(Data under study)

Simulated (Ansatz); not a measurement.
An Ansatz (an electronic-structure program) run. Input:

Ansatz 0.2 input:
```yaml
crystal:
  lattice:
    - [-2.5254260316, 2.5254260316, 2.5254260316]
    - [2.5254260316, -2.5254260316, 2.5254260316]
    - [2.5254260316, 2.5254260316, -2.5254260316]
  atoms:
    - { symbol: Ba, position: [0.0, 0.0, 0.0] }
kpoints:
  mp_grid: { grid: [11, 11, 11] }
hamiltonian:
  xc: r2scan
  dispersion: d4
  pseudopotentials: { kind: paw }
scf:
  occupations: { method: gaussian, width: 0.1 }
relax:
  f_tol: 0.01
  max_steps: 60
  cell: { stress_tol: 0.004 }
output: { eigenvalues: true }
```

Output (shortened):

(End Data under study)

■ **Assignment**
When you answer, repeat all of the material exactly as given.

■ **Task output**
Simulated (Ansatz); not a measurement.
An Ansatz (an electronic-structure program) run. Input:

Ansatz 0.2 input:
```yaml
crystal:
  lattice:
    - [-2.5254260316, 2.5254260316, 2.5254260316]
    - [2.5254260316, -2.5254260316, 2.5254260316]
    - [2.5254260316, 2.5254260316, -2.5254260316]
  atoms:
    - { symbol: Ba, position: [0.0, 0.0, 0.0] }
kpoints:
  mp_grid: { grid: [11, 11, 11] }
hamiltonian:
  xc: r2scan
  dispersion: d4
  pseudopotentials: { kind: paw }
scf:
  occupations: { method: gaussian, width: 0.1 }
relax:
  f_tol: 0.01
  max_steps: 60
  cell: { stress_tol: 0.004 }
output: { eigenvalues: true }
```

Output (shortened):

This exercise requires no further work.